Extracted entries:
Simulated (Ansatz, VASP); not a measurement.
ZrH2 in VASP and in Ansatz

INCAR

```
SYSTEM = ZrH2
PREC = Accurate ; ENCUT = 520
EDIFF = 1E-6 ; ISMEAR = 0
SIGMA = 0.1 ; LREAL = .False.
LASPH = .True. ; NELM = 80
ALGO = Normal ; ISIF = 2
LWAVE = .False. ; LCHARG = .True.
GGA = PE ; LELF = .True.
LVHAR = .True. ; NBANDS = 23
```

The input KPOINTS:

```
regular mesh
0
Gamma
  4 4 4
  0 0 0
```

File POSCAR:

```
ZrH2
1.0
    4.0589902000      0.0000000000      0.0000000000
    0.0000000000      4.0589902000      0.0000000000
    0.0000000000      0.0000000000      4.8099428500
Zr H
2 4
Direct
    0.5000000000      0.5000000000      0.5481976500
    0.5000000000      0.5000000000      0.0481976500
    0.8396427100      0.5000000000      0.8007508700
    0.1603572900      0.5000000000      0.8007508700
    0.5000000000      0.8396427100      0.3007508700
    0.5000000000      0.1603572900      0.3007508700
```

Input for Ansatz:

Work task: The full listing must be retyped precisely, with no line left out.

Result:
Simulated (Ansatz, VASP); not a measurement.
ZrH2 in VASP and in Ansatz

INCAR

```
SYSTEM = ZrH2
PREC = Accurate ; ENCUT = 520
EDIFF = 1E-6 ; ISMEAR = 0
SIGMA = 0.1 ; LREAL = .False.
LASPH = .True. ; NELM = 80
ALGO = Normal ; ISIF = 2
LWAVE = .False. ; LCHARG = .True.
GGA = PE ; LELF = .True.
LVHAR = .True. ; NBANDS = 23
```

The input KPOINTS:

```
regular mesh
0
Gamma
  4 4 4
  0 0 0
```

File POSCAR:

```
ZrH2
1.0
    4.0589902000      0.0000000000      0.0000000000
    0.0000000000      4.0589902000      0.0000000000
    0.0000000000      0.0000000000      4.8099428500
Zr H
2 4
Direct
    0.5000000000      0.5000000000      0.5481976500
    0.5000000000      0.5000000000      0.0481976500
    0.8396427100      0.5000000000      0.8007508700
    0.1603572900      0.5000000000      0.8007508700
    0.5000000000      0.8396427100      0.3007508700
    0.5000000000      0.1603572900      0.3007508700
```

Input for Ansatz:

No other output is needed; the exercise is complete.